Assigned task.
Output the following data exactly.

=== Section Start ===

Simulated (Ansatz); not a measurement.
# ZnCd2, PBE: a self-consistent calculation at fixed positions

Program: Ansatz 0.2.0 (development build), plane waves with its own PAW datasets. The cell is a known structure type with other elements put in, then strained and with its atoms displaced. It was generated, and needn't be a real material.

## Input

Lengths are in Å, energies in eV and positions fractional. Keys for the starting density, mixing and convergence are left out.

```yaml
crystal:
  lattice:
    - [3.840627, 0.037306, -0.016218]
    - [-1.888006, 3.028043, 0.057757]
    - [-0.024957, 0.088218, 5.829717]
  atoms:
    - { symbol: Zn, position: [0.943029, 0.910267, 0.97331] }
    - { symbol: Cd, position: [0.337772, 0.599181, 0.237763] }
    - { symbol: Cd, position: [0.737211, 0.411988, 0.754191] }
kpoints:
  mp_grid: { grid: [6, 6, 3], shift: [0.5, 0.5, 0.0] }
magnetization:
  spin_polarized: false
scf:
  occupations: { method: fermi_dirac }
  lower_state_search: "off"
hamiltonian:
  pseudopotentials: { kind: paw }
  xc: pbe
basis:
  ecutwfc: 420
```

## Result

=== Section End ===

Written response.
Simulated (Ansatz); not a measurement.
# ZnCd2, PBE: a self-consistent calculation at fixed positions

Program: Ansatz 0.2.0 (development build), plane waves with its own PAW datasets. The cell is a known structure type with other elements put in, then strained and with its atoms displaced. It was generated, and needn't be a real material.

## Input

Lengths are in Å, energies in eV and positions fractional. Keys for the starting density, mixing and convergence are left out.

```yaml
crystal:
  lattice:
    - [3.840627, 0.037306, -0.016218]
    - [-1.888006, 3.028043, 0.057757]
    - [-0.024957, 0.088218, 5.829717]
  atoms:
    - { symbol: Zn, position: [0.943029, 0.910267, 0.97331] }
    - { symbol: Cd, position: [0.337772, 0.599181, 0.237763] }
    - { symbol: Cd, position: [0.737211, 0.411988, 0.754191] }
kpoints:
  mp_grid: { grid: [6, 6, 3], shift: [0.5, 0.5, 0.0] }
magnetization:
  spin_polarized: false
scf:
  occupations: { method: fermi_dirac }
  lower_state_search: "off"
hamiltonian:
  pseudopotentials: { kind: paw }
  xc: pbe
basis:
  ecutwfc: 420
```

## Result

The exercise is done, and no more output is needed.